Activity>
All lines of the following material must be written out exactly as they appear.

Record set>
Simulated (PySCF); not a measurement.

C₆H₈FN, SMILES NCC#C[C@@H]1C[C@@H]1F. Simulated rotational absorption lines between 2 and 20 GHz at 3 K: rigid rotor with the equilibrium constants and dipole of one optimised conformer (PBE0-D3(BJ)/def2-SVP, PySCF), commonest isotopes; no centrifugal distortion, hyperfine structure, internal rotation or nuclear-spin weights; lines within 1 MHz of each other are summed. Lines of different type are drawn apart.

Answer box>
Simulated (PySCF); not a measurement.

C₆H₈FN, SMILES NCC#C[C@@H]1C[C@@H]1F. Simulated rotational absorption lines between 2 and 20 GHz at 3 K: rigid rotor with the equilibrium constants and dipole of one optimised conformer (PBE0-D3(BJ)/def2-SVP, PySCF), commonest isotopes; no centrifugal distortion, hyperfine structure, internal rotation or nuclear-spin weights; lines within 1 MHz of each other are summed. Lines of different type are drawn apart.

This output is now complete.